§ **Exercise**
Would you quote the material below from its first line through the line containing "### Step 1. The cell of the first run", exactly and with both ends included?

§ **Provided records**
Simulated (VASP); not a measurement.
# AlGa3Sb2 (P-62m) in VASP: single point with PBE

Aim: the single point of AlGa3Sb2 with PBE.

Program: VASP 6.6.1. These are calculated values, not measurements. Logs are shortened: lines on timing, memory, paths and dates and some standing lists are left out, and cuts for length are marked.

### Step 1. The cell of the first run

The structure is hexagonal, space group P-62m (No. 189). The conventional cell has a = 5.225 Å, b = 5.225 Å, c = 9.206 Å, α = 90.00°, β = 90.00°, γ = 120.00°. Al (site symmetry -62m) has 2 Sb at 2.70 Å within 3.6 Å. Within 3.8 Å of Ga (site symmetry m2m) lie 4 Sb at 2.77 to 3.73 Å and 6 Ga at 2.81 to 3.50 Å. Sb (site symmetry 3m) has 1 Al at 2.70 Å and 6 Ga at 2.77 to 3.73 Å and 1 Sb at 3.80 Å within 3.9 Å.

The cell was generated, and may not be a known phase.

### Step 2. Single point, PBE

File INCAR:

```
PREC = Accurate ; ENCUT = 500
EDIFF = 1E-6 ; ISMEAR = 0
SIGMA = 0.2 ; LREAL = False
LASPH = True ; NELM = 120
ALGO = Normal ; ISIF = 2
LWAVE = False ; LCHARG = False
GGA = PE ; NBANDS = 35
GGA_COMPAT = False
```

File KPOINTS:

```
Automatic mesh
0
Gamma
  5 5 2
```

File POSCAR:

§ **Your response**
Simulated (VASP); not a measurement.
# AlGa3Sb2 (P-62m) in VASP: single point with PBE

Aim: the single point of AlGa3Sb2 with PBE.

Program: VASP 6.6.1. These are calculated values, not measurements. Logs are shortened: lines on timing, memory, paths and dates and some standing lists are left out, and cuts for length are marked.

### Step 1. The cell of the first run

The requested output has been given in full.